Nothing should be left out when you copy the entries below.

******************************

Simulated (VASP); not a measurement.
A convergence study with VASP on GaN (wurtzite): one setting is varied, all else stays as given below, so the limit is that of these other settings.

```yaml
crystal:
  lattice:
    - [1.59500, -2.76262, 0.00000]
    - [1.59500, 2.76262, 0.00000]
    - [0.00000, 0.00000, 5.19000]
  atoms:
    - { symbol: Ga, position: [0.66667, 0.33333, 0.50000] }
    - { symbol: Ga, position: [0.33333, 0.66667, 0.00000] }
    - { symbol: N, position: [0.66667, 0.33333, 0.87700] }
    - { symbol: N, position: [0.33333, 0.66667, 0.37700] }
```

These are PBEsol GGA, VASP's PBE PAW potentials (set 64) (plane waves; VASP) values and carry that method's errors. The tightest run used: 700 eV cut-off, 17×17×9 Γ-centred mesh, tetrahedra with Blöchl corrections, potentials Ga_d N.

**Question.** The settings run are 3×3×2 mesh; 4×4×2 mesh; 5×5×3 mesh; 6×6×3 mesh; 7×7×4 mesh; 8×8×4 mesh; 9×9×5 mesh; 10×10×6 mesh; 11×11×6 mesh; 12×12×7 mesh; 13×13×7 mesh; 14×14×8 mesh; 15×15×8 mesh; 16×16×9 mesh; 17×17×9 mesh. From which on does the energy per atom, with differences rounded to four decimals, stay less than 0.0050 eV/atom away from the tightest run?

******************************

§ **Answer area**:
Simulated (VASP); not a measurement.
A convergence study with VASP on GaN (wurtzite): one setting is varied, all else stays as given below, so the limit is that of these other settings.

```yaml
crystal:
  lattice:
    - [1.59500, -2.76262, 0.00000]
    - [1.59500, 2.76262, 0.00000]
    - [0.00000, 0.00000, 5.19000]
  atoms:
    - { symbol: Ga, position: [0.66667, 0.33333, 0.50000] }
    - { symbol: Ga, position: [0.33333, 0.66667, 0.00000] }
    - { symbol: N, position: [0.66667, 0.33333, 0.87700] }
    - { symbol: N, position: [0.33333, 0.66667, 0.37700] }
```

These are PBEsol GGA, VASP's PBE PAW potentials (set 64) (plane waves; VASP) values and carry that method's errors. The tightest run used: 700 eV cut-off, 17×17×9 Γ-centred mesh, tetrahedra with Blöchl corrections, potentials Ga_d N.

**Question.** The settings run are 3×3×2 mesh; 4×4×2 mesh; 5×5×3 mesh; 6×6×3 mesh; 7×7×4 mesh; 8×8×4 mesh; 9×9×5 mesh; 10×10×6 mesh; 11×11×6 mesh; 12×12×7 mesh; 13×13×7 mesh; 14×14×8 mesh; 15×15×8 mesh; 16×16×9 mesh; 17×17×9 mesh. From which on does the energy per atom, with differences rounded to four decimals, stay less than 0.0050 eV/atom away from the tightest run?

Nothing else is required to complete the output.